Assignment:
Starting with the first line and ending with the one that holds "- k-points at the start of the run: 25", retype the entries exactly.

^^^^^^^^^^^^^^^^

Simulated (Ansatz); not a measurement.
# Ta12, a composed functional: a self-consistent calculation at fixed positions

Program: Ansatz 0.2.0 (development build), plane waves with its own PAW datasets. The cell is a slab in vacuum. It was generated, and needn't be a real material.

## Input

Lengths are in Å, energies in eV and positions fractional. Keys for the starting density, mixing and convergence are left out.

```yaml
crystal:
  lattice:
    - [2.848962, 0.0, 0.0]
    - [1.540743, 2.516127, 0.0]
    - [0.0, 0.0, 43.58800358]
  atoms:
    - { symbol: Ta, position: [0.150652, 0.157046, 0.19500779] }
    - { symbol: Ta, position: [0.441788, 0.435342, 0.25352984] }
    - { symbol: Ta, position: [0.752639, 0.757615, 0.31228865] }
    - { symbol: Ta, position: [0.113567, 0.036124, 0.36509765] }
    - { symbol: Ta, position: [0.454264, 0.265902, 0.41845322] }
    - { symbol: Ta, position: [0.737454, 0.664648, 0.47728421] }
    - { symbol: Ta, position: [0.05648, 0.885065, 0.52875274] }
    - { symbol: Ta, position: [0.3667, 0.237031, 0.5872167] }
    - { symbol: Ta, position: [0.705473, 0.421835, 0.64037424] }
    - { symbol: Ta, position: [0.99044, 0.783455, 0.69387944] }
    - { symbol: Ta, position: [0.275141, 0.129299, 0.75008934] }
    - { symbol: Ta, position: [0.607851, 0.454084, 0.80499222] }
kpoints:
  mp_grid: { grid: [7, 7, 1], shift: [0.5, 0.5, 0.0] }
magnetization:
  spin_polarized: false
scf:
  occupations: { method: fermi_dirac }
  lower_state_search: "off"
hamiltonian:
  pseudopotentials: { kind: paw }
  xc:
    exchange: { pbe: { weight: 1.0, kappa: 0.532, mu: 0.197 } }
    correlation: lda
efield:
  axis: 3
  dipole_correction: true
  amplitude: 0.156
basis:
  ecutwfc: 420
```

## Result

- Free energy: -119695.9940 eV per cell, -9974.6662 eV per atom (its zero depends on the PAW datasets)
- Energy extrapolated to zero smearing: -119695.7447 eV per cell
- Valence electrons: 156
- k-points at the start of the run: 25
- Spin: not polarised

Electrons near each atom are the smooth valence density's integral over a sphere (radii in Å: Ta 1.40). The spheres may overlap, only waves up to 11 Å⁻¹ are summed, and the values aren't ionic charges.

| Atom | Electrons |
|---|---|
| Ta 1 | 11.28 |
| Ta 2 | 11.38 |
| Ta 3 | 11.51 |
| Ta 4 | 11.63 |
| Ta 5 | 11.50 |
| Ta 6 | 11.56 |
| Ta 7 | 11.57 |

^^^^^^^^^^^^^^^^

Response area:
Simulated (Ansatz); not a measurement.
# Ta12, a composed functional: a self-consistent calculation at fixed positions

Program: Ansatz 0.2.0 (development build), plane waves with its own PAW datasets. The cell is a slab in vacuum. It was generated, and needn't be a real material.

## Input

Lengths are in Å, energies in eV and positions fractional. Keys for the starting density, mixing and convergence are left out.

```yaml
crystal:
  lattice:
    - [2.848962, 0.0, 0.0]
    - [1.540743, 2.516127, 0.0]
    - [0.0, 0.0, 43.58800358]
  atoms:
    - { symbol: Ta, position: [0.150652, 0.157046, 0.19500779] }
    - { symbol: Ta, position: [0.441788, 0.435342, 0.25352984] }
    - { symbol: Ta, position: [0.752639, 0.757615, 0.31228865] }
    - { symbol: Ta, position: [0.113567, 0.036124, 0.36509765] }
    - { symbol: Ta, position: [0.454264, 0.265902, 0.41845322] }
    - { symbol: Ta, position: [0.737454, 0.664648, 0.47728421] }
    - { symbol: Ta, position: [0.05648, 0.885065, 0.52875274] }
    - { symbol: Ta, position: [0.3667, 0.237031, 0.5872167] }
    - { symbol: Ta, position: [0.705473, 0.421835, 0.64037424] }
    - { symbol: Ta, position: [0.99044, 0.783455, 0.69387944] }
    - { symbol: Ta, position: [0.275141, 0.129299, 0.75008934] }
    - { symbol: Ta, position: [0.607851, 0.454084, 0.80499222] }
kpoints:
  mp_grid: { grid: [7, 7, 1], shift: [0.5, 0.5, 0.0] }
magnetization:
  spin_polarized: false
scf:
  occupations: { method: fermi_dirac }
  lower_state_search: "off"
hamiltonian:
  pseudopotentials: { kind: paw }
  xc:
    exchange: { pbe: { weight: 1.0, kappa: 0.532, mu: 0.197 } }
    correlation: lda
efield:
  axis: 3
  dipole_correction: true
  amplitude: 0.156
basis:
  ecutwfc: 420
```

## Result

- Free energy: -119695.9940 eV per cell, -9974.6662 eV per atom (its zero depends on the PAW datasets)
- Energy extrapolated to zero smearing: -119695.7447 eV per cell
- Valence electrons: 156
- k-points at the start of the run: 25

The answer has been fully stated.